Exercise:
Set down word for word the lines that begin the entries and run through the line containing "POTCAR, in this". Give nothing further.

◆ ◆ ◆ ◆ ◆ ◆ ◆

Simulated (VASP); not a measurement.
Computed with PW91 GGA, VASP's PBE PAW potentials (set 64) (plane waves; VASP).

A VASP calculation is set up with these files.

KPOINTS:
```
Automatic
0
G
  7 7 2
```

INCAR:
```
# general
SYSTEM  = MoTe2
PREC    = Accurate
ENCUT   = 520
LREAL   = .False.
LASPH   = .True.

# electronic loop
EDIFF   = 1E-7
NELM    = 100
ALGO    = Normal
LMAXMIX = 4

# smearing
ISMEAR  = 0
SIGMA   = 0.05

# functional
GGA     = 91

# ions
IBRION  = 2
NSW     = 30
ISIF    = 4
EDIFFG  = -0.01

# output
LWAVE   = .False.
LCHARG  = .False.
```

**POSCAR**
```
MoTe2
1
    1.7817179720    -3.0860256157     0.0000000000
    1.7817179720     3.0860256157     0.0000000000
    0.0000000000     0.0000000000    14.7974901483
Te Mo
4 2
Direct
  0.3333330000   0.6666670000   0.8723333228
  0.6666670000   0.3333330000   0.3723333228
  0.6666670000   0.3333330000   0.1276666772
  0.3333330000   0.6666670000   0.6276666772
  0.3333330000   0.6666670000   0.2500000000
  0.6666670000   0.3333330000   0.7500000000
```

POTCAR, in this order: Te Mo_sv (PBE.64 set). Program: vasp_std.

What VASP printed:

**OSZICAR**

◆ ◆ ◆ ◆ ◆ ◆ ◆

Task response:
Simulated (VASP); not a measurement.
Computed with PW91 GGA, VASP's PBE PAW potentials (set 64) (plane waves; VASP).

A VASP calculation is set up with these files.

KPOINTS:
```
Automatic
0
G
  7 7 2
```

INCAR:
```
# general
SYSTEM  = MoTe2
PREC    = Accurate
ENCUT   = 520
LREAL   = .False.
LASPH   = .True.

# electronic loop
EDIFF   = 1E-7
NELM    = 100
ALGO    = Normal
LMAXMIX = 4

# smearing
ISMEAR  = 0
SIGMA   = 0.05

# functional
GGA     = 91

# ions
IBRION  = 2
NSW     = 30
ISIF    = 4
EDIFFG  = -0.01

# output
LWAVE   = .False.
LCHARG  = .False.
```

**POSCAR**
```
MoTe2
1
    1.7817179720    -3.0860256157     0.0000000000
    1.7817179720     3.0860256157     0.0000000000
    0.0000000000     0.0000000000    14.7974901483
Te Mo
4 2
Direct
  0.3333330000   0.6666670000   0.8723333228
  0.6666670000   0.3333330000   0.3723333228
  0.6666670000   0.3333330000   0.1276666772
  0.3333330000   0.6666670000   0.6276666772
  0.3333330000   0.6666670000   0.2500000000
  0.6666670000   0.3333330000   0.7500000000
```

POTCAR, in this order: Te Mo_sv (PBE.64 set). Program: vasp_std.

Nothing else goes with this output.